Work request — Take the material below and reproduce, word for word, only the lines from the line with "Program: Ansatz 0.2.0" through the line with "Long-wave Fourier components".

+-------+
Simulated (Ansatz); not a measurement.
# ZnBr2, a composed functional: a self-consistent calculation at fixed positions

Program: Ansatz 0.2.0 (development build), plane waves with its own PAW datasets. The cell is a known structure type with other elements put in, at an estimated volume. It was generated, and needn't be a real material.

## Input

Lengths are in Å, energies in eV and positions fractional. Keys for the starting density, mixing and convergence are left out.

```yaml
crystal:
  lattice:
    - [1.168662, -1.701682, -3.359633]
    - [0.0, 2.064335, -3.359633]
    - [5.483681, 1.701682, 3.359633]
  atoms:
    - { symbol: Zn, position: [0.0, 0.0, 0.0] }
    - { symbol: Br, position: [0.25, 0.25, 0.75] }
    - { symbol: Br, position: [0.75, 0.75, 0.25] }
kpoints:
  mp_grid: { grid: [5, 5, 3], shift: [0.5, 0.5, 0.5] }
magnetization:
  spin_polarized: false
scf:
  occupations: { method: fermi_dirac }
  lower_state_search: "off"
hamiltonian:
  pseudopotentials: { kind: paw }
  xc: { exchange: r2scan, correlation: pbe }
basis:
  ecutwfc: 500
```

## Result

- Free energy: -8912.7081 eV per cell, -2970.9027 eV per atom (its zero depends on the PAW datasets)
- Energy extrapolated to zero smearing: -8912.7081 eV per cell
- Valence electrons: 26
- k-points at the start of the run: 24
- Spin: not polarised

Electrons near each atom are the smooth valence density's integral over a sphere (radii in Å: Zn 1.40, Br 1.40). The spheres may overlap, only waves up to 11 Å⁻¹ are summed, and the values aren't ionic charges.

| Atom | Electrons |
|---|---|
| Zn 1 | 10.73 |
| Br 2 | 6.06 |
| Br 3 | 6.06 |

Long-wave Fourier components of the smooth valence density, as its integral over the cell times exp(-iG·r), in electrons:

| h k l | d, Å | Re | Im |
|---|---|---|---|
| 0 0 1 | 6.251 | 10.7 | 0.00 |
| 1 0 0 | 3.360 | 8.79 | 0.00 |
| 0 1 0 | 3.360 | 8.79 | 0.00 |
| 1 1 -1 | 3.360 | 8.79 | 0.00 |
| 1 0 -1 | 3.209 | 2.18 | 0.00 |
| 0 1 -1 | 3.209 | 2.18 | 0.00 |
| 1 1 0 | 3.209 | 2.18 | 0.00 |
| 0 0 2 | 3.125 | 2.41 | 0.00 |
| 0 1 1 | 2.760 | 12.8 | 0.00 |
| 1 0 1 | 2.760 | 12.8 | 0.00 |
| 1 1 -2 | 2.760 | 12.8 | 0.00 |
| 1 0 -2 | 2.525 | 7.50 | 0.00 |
+-------+

Written answer —
Program: Ansatz 0.2.0 (development build), plane waves with its own PAW datasets. The cell is a known structure type with other elements put in, at an estimated volume. It was generated, and needn't be a real material.

## Input

Lengths are in Å, energies in eV and positions fractional. Keys for the starting density, mixing and convergence are left out.

```yaml
crystal:
  lattice:
    - [1.168662, -1.701682, -3.359633]
    - [0.0, 2.064335, -3.359633]
    - [5.483681, 1.701682, 3.359633]
  atoms:
    - { symbol: Zn, position: [0.0, 0.0, 0.0] }
    - { symbol: Br, position: [0.25, 0.25, 0.75] }
    - { symbol: Br, position: [0.75, 0.75, 0.25] }
kpoints:
  mp_grid: { grid: [5, 5, 3], shift: [0.5, 0.5, 0.5] }
magnetization:
  spin_polarized: false
scf:
  occupations: { method: fermi_dirac }
  lower_state_search: "off"
hamiltonian:
  pseudopotentials: { kind: paw }
  xc: { exchange: r2scan, correlation: pbe }
basis:
  ecutwfc: 500
```

## Result

- Free energy: -8912.7081 eV per cell, -2970.9027 eV per atom (its zero depends on the PAW datasets)
- Energy extrapolated to zero smearing: -8912.7081 eV per cell
- Valence electrons: 26
- k-points at the start of the run: 24
- Spin: not polarised

Electrons near each atom are the smooth valence density's integral over a sphere (radii in Å: Zn 1.40, Br 1.40). The spheres may overlap, only waves up to 11 Å⁻¹ are summed, and the values aren't ionic charges.

| Atom | Electrons |
|---|---|
| Zn 1 | 10.73 |
| Br 2 | 6.06 |
| Br 3 | 6.06 |

Long-wave Fourier components of the smooth valence density, as its integral over the cell times exp(-iG·r), in electrons:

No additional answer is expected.